▶ Excerpted records
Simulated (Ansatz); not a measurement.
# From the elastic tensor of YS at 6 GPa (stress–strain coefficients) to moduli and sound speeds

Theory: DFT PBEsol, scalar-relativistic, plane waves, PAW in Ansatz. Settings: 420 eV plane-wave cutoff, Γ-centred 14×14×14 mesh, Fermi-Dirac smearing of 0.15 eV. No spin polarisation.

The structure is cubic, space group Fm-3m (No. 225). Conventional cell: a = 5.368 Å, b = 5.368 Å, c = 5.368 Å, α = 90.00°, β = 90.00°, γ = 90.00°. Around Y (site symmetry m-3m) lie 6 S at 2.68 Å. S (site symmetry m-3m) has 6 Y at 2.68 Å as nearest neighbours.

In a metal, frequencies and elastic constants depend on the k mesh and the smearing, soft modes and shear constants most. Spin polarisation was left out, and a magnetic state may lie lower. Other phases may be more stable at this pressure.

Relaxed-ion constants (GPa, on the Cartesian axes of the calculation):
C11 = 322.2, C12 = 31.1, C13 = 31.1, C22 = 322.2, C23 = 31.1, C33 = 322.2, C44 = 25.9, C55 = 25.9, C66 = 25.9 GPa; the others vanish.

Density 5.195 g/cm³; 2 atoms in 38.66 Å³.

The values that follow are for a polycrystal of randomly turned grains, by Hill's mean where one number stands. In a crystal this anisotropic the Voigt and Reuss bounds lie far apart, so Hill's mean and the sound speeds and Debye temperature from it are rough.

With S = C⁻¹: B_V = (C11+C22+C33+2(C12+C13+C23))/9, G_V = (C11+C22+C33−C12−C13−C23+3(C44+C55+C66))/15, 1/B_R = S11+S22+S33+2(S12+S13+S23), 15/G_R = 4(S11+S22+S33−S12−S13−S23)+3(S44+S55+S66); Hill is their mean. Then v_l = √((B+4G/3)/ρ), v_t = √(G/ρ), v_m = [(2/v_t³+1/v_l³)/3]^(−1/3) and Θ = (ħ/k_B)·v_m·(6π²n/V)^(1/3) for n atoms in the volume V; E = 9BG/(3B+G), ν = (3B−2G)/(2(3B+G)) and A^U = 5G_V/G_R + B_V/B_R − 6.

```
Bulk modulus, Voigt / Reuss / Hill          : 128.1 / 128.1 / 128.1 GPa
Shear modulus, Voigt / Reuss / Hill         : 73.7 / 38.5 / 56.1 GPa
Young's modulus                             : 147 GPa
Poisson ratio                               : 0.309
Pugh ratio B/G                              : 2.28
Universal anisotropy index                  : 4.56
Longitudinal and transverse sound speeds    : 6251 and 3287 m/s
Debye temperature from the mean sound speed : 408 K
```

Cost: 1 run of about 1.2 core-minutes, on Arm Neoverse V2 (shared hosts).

▶ Action item
Set down, exactly as written, each line of the data from its opening line through the one containing "The values that". Output nothing more.

▶ Exercise result
Simulated (Ansatz); not a measurement.
# From the elastic tensor of YS at 6 GPa (stress–strain coefficients) to moduli and sound speeds

Theory: DFT PBEsol, scalar-relativistic, plane waves, PAW in Ansatz. Settings: 420 eV plane-wave cutoff, Γ-centred 14×14×14 mesh, Fermi-Dirac smearing of 0.15 eV. No spin polarisation.

The structure is cubic, space group Fm-3m (No. 225). Conventional cell: a = 5.368 Å, b = 5.368 Å, c = 5.368 Å, α = 90.00°, β = 90.00°, γ = 90.00°. Around Y (site symmetry m-3m) lie 6 S at 2.68 Å. S (site symmetry m-3m) has 6 Y at 2.68 Å as nearest neighbours.

In a metal, frequencies and elastic constants depend on the k mesh and the smearing, soft modes and shear constants most. Spin polarisation was left out, and a magnetic state may lie lower. Other phases may be more stable at this pressure.

Relaxed-ion constants (GPa, on the Cartesian axes of the calculation):
C11 = 322.2, C12 = 31.1, C13 = 31.1, C22 = 322.2, C23 = 31.1, C33 = 322.2, C44 = 25.9, C55 = 25.9, C66 = 25.9 GPa; the others vanish.

Density 5.195 g/cm³; 2 atoms in 38.66 Å³.

The values that follow are for a polycrystal of randomly turned grains, by Hill's mean where one number stands. In a crystal this anisotropic the Voigt and Reuss bounds lie far apart, so Hill's mean and the sound speeds and Debye temperature from it are rough.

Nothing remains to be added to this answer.